Required action:
Please repeat the records exactly from their first line, finishing at the line containing "- Bader charges" and including it.

Record excerpts:
***
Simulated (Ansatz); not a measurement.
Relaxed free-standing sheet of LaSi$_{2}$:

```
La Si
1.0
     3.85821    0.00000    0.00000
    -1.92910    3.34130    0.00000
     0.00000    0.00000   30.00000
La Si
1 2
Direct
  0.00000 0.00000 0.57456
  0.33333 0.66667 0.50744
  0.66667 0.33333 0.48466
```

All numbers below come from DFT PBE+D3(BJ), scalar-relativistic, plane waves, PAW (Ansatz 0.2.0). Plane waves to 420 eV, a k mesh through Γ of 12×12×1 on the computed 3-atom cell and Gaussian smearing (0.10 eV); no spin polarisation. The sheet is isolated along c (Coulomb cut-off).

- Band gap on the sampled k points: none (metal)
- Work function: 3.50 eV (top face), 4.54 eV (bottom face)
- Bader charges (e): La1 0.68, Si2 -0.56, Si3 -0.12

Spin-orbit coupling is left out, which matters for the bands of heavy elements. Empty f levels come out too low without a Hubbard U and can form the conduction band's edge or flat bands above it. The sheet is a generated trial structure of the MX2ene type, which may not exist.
***

Response area:
Simulated (Ansatz); not a measurement.
Relaxed free-standing sheet of LaSi$_{2}$:

```
La Si
1.0
     3.85821    0.00000    0.00000
    -1.92910    3.34130    0.00000
     0.00000    0.00000   30.00000
La Si
1 2
Direct
  0.00000 0.00000 0.57456
  0.33333 0.66667 0.50744
  0.66667 0.33333 0.48466
```

All numbers below come from DFT PBE+D3(BJ), scalar-relativistic, plane waves, PAW (Ansatz 0.2.0). Plane waves to 420 eV, a k mesh through Γ of 12×12×1 on the computed 3-atom cell and Gaussian smearing (0.10 eV); no spin polarisation. The sheet is isolated along c (Coulomb cut-off).

- Band gap on the sampled k points: none (metal)
- Work function: 3.50 eV (top face), 4.54 eV (bottom face)
- Bader charges (e): La1 0.68, Si2 -0.56, Si3 -0.12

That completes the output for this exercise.